-- -- --
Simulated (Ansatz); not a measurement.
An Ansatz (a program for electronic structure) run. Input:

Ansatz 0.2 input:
-- -- --

BRIEF: Above are the records; retype them all without a single difference.

EXERCISE RESPONSE:
Simulated (Ansatz); not a measurement.
An Ansatz (a program for electronic structure) run. Input:

Ansatz 0.2 input:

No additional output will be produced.